===== LISTED RECORDS =====

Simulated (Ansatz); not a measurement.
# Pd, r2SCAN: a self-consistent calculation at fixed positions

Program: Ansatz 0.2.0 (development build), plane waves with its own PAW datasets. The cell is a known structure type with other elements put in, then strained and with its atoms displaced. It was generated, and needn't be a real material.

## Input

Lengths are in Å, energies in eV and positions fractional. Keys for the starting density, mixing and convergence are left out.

=====

§ **ACTIVITY**
Could you please reproduce each record exactly, leaving nothing out?

§ **EXERCISE ANSWER**
Simulated (Ansatz); not a measurement.
# Pd, r2SCAN: a self-consistent calculation at fixed positions

Program: Ansatz 0.2.0 (development build), plane waves with its own PAW datasets. The cell is a known structure type with other elements put in, then strained and with its atoms displaced. It was generated, and needn't be a real material.

## Input

Lengths are in Å, energies in eV and positions fractional. Keys for the starting density, mixing and convergence are left out.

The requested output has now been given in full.